TASK ITEM: Output each entry verbatim.

-=-=-=-=-

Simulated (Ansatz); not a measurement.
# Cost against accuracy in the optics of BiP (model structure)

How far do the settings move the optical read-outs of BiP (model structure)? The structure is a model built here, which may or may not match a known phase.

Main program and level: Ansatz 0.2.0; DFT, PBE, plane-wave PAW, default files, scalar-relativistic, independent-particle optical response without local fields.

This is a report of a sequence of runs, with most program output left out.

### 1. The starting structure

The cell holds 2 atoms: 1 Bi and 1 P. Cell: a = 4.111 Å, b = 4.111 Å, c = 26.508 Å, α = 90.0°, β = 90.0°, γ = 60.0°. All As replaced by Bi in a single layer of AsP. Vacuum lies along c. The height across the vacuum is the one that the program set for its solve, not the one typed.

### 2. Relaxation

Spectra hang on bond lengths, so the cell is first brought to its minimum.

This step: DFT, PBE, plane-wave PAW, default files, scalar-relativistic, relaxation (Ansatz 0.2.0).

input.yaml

-=-=-=-=-

WRITTEN RESPONSE:
Simulated (Ansatz); not a measurement.
# Cost against accuracy in the optics of BiP (model structure)

How far do the settings move the optical read-outs of BiP (model structure)? The structure is a model built here, which may or may not match a known phase.

Main program and level: Ansatz 0.2.0; DFT, PBE, plane-wave PAW, default files, scalar-relativistic, independent-particle optical response without local fields.

This is a report of a sequence of runs, with most program output left out.

### 1. The starting structure

The cell holds 2 atoms: 1 Bi and 1 P. Cell: a = 4.111 Å, b = 4.111 Å, c = 26.508 Å, α = 90.0°, β = 90.0°, γ = 60.0°. All As replaced by Bi in a single layer of AsP. Vacuum lies along c. The height across the vacuum is the one that the program set for its solve, not the one typed.

### 2. Relaxation

Spectra hang on bond lengths, so the cell is first brought to its minimum.

This step: DFT, PBE, plane-wave PAW, default files, scalar-relativistic, relaxation (Ansatz 0.2.0).

input.yaml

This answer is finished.